→ Work order: Print the records below word for word, beginning with the first line and ending once the line containing "S–OH and O–CH3." is printed.

(Beginning of Data records)
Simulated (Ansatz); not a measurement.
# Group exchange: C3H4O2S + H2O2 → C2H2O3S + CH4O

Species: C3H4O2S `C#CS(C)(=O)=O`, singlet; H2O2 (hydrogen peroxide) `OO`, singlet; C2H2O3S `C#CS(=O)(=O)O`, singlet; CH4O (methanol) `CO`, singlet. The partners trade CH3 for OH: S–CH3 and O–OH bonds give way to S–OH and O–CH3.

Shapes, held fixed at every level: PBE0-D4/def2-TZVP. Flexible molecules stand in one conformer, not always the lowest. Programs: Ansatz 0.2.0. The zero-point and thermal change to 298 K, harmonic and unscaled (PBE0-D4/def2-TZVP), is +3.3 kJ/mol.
(End of Data records)

→ Your solution:
Simulated (Ansatz); not a measurement.
# Group exchange: C3H4O2S + H2O2 → C2H2O3S + CH4O

Species: C3H4O2S `C#CS(C)(=O)=O`, singlet; H2O2 (hydrogen peroxide) `OO`, singlet; C2H2O3S `C#CS(=O)(=O)O`, singlet; CH4O (methanol) `CO`, singlet. The partners trade CH3 for OH: S–CH3 and O–OH bonds give way to S–OH and O–CH3.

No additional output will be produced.